• [Activity]:
Each record below must be written out again in exactly the same form.

• [Data extracts]:
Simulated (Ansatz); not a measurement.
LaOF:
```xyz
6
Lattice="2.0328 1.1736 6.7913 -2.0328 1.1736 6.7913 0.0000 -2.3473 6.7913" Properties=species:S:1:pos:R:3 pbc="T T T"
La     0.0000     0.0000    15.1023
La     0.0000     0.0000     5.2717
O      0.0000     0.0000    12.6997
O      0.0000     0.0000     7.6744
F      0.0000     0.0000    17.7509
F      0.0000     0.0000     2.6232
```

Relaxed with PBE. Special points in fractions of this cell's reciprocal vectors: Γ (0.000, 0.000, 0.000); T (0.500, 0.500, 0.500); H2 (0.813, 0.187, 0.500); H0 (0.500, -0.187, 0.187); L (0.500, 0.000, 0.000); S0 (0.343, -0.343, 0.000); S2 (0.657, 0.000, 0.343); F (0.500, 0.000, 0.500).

• [Answer box]:
Simulated (Ansatz); not a measurement.
LaOF:
```xyz
6
Lattice="2.0328 1.1736 6.7913 -2.0328 1.1736 6.7913 0.0000 -2.3473 6.7913" Properties=species:S:1:pos:R:3 pbc="T T T"
La     0.0000     0.0000    15.1023
La     0.0000     0.0000     5.2717
O      0.0000     0.0000    12.6997
O      0.0000     0.0000     7.6744
F      0.0000     0.0000    17.7509
F      0.0000     0.0000     2.6232
```

Relaxed with PBE. Special points in fractions of this cell's reciprocal vectors: Γ (0.000, 0.000, 0.000); T (0.500, 0.500, 0.500); H2 (0.813, 0.187, 0.500); H0 (0.500, -0.187, 0.187); L (0.500, 0.000, 0.000); S0 (0.343, -0.343, 0.000); S2 (0.657, 0.000, 0.343); F (0.500, 0.000, 0.500).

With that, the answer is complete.